WORK TASK
Copy the data exactly from the line that contains "0.72 | 250 |" through the line that contains "0.20 | 280 |", keeping both end lines and leaving out everything else.

LISTED RECORDS
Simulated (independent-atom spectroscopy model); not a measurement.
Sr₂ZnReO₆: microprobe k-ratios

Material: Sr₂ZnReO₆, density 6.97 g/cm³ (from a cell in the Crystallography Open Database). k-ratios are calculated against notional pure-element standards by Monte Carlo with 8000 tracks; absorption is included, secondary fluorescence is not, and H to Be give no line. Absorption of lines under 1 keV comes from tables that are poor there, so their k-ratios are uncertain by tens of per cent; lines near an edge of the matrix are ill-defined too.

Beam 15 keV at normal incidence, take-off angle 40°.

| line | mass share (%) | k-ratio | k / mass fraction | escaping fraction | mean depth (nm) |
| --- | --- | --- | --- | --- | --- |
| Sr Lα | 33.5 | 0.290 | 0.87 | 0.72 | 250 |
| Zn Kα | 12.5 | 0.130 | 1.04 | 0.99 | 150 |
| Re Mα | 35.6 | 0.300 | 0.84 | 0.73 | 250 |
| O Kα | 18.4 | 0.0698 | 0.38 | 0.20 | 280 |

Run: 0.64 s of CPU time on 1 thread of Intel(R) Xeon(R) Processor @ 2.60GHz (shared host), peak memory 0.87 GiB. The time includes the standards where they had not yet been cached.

YOUR RESPONSE
| Sr Lα | 33.5 | 0.290 | 0.87 | 0.72 | 250 |
| Zn Kα | 12.5 | 0.130 | 1.04 | 0.99 | 150 |
| Re Mα | 35.6 | 0.300 | 0.84 | 0.73 | 250 |
| O Kα | 18.4 | 0.0698 | 0.38 | 0.20 | 280 |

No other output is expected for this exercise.